(SUPPLIED ENTRIES begins)

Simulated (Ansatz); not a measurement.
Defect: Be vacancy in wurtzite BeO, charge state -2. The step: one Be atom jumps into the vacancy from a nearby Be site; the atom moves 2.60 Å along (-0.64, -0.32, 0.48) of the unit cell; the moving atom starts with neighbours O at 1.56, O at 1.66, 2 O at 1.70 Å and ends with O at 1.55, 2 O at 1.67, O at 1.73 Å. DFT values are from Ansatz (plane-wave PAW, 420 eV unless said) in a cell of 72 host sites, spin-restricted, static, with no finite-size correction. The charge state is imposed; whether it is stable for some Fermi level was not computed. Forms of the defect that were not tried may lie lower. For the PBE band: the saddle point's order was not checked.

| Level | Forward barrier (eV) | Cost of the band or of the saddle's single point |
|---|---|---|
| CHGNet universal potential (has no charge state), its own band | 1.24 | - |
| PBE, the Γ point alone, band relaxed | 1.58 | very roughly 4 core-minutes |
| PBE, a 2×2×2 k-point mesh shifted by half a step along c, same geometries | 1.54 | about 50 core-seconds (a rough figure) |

(SUPPLIED ENTRIES ends)

## WORK ORDER
Reproduce, line for line, the material, starting at its first line, and end once the line holding "4 core-minutes |" has been output.

## WRITTEN REPLY
Simulated (Ansatz); not a measurement.
Defect: Be vacancy in wurtzite BeO, charge state -2. The step: one Be atom jumps into the vacancy from a nearby Be site; the atom moves 2.60 Å along (-0.64, -0.32, 0.48) of the unit cell; the moving atom starts with neighbours O at 1.56, O at 1.66, 2 O at 1.70 Å and ends with O at 1.55, 2 O at 1.67, O at 1.73 Å. DFT values are from Ansatz (plane-wave PAW, 420 eV unless said) in a cell of 72 host sites, spin-restricted, static, with no finite-size correction. The charge state is imposed; whether it is stable for some Fermi level was not computed. Forms of the defect that were not tried may lie lower. For the PBE band: the saddle point's order was not checked.

| Level | Forward barrier (eV) | Cost of the band or of the saddle's single point |
|---|---|---|
| CHGNet universal potential (has no charge state), its own band | 1.24 | - |
| PBE, the Γ point alone, band relaxed | 1.58 | very roughly 4 core-minutes |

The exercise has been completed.